Task item =
With no edits of any kind, print each record that follows.

Record excerpts =
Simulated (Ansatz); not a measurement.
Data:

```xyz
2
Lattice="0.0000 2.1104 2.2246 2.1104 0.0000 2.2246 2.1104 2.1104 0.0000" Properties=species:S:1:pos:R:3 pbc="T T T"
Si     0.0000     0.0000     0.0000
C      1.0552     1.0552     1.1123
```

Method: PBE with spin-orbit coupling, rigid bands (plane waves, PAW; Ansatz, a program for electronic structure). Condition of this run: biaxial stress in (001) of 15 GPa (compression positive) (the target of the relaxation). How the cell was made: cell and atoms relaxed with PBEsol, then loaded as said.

Result =
Simulated (Ansatz); not a measurement.
Data:

```xyz
2
Lattice="0.0000 2.1104 2.2246 2.1104 0.0000 2.2246 2.1104 2.1104 0.0000" Properties=species:S:1:pos:R:3 pbc="T T T"
Si     0.0000     0.0000     0.0000
C      1.0552     1.0552     1.1123
```

Method: PBE with spin-orbit coupling, rigid bands (plane waves, PAW; Ansatz, a program for electronic structure). Condition of this run: biaxial stress in (001) of 15 GPa (compression positive) (the target of the relaxation). How the cell was made: cell and atoms relaxed with PBEsol, then loaded as said.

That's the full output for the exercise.